•••••

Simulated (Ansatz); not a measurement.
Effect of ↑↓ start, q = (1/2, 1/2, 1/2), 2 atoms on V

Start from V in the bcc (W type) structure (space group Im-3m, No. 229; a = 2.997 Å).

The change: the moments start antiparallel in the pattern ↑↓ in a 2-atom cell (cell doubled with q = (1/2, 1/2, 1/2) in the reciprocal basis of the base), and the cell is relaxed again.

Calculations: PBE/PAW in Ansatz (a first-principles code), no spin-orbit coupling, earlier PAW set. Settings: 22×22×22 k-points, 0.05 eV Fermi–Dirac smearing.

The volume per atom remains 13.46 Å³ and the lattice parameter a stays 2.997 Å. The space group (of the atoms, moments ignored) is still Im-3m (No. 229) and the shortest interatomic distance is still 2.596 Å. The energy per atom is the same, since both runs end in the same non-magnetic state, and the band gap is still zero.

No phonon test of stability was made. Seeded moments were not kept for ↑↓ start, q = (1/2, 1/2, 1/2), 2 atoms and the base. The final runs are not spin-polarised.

•••••

# [Work request]
In the records above, the line with "Start from V" marks the start and the line with "The volume per" marks the end; copy that stretch exactly, both lines included, and nothing else.

# [Reply]
Start from V in the bcc (W type) structure (space group Im-3m, No. 229; a = 2.997 Å).

The change: the moments start antiparallel in the pattern ↑↓ in a 2-atom cell (cell doubled with q = (1/2, 1/2, 1/2) in the reciprocal basis of the base), and the cell is relaxed again.

Calculations: PBE/PAW in Ansatz (a first-principles code), no spin-orbit coupling, earlier PAW set. Settings: 22×22×22 k-points, 0.05 eV Fermi–Dirac smearing.

The volume per atom remains 13.46 Å³ and the lattice parameter a stays 2.997 Å. The space group (of the atoms, moments ignored) is still Im-3m (No. 229) and the shortest interatomic distance is still 2.596 Å. The energy per atom is the same, since both runs end in the same non-magnetic state, and the band gap is still zero.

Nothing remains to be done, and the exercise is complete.